- EXERCISE
From the first line to the last, give the data again exactly.

- MATERIAL SUPPLIED
>>

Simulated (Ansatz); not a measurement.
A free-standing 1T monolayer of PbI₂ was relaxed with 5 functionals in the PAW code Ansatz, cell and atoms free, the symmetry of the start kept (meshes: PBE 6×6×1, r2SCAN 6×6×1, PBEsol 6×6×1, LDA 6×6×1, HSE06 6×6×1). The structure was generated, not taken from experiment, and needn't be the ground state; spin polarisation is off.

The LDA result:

<<

- EXPECTED ANSWER
Simulated (Ansatz); not a measurement.
A free-standing 1T monolayer of PbI₂ was relaxed with 5 functionals in the PAW code Ansatz, cell and atoms free, the symmetry of the start kept (meshes: PBE 6×6×1, r2SCAN 6×6×1, PBEsol 6×6×1, LDA 6×6×1, HSE06 6×6×1). The structure was generated, not taken from experiment, and needn't be the ground state; spin polarisation is off.

The LDA result:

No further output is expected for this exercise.